▶ _Work instruction_:
Only an exact repetition of the entries will do.

▶ _Material shown_:
- Opening Delimiter -

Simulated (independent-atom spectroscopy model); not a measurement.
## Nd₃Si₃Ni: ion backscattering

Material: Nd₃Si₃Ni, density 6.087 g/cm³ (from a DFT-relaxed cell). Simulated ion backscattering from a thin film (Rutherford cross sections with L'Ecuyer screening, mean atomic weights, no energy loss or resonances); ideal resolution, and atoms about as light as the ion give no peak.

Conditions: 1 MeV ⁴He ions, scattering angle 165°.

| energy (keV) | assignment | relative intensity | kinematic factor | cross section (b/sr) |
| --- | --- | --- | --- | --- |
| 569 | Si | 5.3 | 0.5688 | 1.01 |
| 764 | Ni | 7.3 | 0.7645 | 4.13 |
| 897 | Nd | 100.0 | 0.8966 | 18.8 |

- Closing Delimiter -

▶ _Task solution_:
Simulated (independent-atom spectroscopy model); not a measurement.
## Nd₃Si₃Ni: ion backscattering

Material: Nd₃Si₃Ni, density 6.087 g/cm³ (from a DFT-relaxed cell). Simulated ion backscattering from a thin film (Rutherford cross sections with L'Ecuyer screening, mean atomic weights, no energy loss or resonances); ideal resolution, and atoms about as light as the ion give no peak.

Conditions: 1 MeV ⁴He ions, scattering angle 165°.

| energy (keV) | assignment | relative intensity | kinematic factor | cross section (b/sr) |
| --- | --- | --- | --- | --- |
| 569 | Si | 5.3 | 0.5688 | 1.01 |
| 764 | Ni | 7.3 | 0.7645 | 4.13 |
| 897 | Nd | 100.0 | 0.8966 | 18.8 |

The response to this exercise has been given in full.